### BRIEF
From the entries below, return exactly the lines beginning at the one that contains "All numbers below" and ending at the one that contains "Predict the outcome.", both of them included, and only those lines.

### INFORMATION SUPPLIED
########

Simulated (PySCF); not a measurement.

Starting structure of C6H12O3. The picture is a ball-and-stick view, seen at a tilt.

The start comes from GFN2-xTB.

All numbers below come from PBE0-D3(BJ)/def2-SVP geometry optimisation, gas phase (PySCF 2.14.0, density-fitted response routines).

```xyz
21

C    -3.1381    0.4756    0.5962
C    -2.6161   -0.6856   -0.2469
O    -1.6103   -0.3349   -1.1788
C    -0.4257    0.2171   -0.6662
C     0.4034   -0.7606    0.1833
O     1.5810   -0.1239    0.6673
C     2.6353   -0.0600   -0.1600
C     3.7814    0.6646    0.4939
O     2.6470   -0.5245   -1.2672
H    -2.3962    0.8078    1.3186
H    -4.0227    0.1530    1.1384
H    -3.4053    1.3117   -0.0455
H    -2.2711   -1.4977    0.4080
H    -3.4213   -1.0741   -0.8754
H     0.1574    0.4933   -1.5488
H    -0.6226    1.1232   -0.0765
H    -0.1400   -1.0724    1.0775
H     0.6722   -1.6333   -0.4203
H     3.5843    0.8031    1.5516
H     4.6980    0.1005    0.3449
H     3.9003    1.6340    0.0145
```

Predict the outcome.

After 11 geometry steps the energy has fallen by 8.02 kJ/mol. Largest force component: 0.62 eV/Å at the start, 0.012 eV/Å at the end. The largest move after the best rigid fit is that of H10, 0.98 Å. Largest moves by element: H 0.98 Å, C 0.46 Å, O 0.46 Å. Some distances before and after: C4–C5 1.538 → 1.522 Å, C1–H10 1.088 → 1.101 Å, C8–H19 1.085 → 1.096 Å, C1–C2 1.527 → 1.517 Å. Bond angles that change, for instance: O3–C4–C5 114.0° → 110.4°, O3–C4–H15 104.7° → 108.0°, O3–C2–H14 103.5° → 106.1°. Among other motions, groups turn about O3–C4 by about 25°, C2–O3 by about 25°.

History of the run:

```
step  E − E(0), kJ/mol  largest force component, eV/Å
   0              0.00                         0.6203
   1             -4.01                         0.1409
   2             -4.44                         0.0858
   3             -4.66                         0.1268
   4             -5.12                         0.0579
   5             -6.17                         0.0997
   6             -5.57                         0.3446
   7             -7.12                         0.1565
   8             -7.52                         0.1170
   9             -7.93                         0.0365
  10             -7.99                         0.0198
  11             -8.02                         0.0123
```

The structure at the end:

########

### RESPONSE BOX
All numbers below come from PBE0-D3(BJ)/def2-SVP geometry optimisation, gas phase (PySCF 2.14.0, density-fitted response routines).

```xyz
21

C    -3.1381    0.4756    0.5962
C    -2.6161   -0.6856   -0.2469
O    -1.6103   -0.3349   -1.1788
C    -0.4257    0.2171   -0.6662
C     0.4034   -0.7606    0.1833
O     1.5810   -0.1239    0.6673
C     2.6353   -0.0600   -0.1600
C     3.7814    0.6646    0.4939
O     2.6470   -0.5245   -1.2672
H    -2.3962    0.8078    1.3186
H    -4.0227    0.1530    1.1384
H    -3.4053    1.3117   -0.0455
H    -2.2711   -1.4977    0.4080
H    -3.4213   -1.0741   -0.8754
H     0.1574    0.4933   -1.5488
H    -0.6226    1.1232   -0.0765
H    -0.1400   -1.0724    1.0775
H     0.6722   -1.6333   -0.4203
H     3.5843    0.8031    1.5516
H     4.6980    0.1005    0.3449
H     3.9003    1.6340    0.0145
```

Predict the outcome.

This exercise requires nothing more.